■ Action item
A complete, exact copy of the records is needed here.

:: Dataset excerpts
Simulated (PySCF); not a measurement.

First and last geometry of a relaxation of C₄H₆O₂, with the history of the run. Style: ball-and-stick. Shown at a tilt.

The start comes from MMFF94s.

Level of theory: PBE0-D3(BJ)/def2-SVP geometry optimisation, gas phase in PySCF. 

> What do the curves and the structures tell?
::::

■ Answer box
Simulated (PySCF); not a measurement.

First and last geometry of a relaxation of C₄H₆O₂, with the history of the run. Style: ball-and-stick. Shown at a tilt.

The start comes from MMFF94s.

Level of theory: PBE0-D3(BJ)/def2-SVP geometry optimisation, gas phase in PySCF. 

> What do the curves and the structures tell?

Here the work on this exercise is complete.